**Data:**

------------

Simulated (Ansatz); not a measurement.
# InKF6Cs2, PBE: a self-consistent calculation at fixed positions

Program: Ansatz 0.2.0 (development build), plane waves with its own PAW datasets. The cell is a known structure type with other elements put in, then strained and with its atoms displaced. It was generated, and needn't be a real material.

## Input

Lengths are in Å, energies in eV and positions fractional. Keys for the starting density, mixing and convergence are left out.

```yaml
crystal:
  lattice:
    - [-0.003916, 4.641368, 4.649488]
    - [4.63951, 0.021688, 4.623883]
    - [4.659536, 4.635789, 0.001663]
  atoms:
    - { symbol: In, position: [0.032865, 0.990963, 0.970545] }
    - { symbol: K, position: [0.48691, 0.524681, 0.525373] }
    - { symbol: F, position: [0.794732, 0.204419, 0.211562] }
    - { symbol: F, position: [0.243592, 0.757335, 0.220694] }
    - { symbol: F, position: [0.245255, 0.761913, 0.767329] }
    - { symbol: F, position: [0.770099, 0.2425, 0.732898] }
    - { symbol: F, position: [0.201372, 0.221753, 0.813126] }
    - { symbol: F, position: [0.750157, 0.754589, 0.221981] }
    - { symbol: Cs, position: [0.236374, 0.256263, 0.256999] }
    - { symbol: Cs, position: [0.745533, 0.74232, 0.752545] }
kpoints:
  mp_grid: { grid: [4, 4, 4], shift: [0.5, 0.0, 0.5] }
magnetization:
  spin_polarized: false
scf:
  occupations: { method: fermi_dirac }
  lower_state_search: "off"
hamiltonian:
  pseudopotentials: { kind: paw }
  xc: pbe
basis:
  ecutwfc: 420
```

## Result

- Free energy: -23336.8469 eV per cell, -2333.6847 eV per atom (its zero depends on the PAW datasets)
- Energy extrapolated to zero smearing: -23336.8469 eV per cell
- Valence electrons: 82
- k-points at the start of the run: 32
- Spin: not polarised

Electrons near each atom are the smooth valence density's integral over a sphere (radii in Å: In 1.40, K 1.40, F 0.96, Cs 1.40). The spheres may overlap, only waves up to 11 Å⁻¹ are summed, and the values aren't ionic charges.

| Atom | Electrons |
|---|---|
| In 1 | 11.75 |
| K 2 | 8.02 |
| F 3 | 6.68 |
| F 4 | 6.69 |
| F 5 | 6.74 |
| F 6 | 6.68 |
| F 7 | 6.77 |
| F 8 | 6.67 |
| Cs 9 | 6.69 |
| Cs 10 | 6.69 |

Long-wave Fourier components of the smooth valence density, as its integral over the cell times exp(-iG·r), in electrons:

------------

**Assignment:** If a line falls between the first line of the data above and the line holding "# InKF6Cs2, PBE: a", inclusive, retype it exactly; retype no other line.

**Expected answer:**
Simulated (Ansatz); not a measurement.
# InKF6Cs2, PBE: a self-consistent calculation at fixed positions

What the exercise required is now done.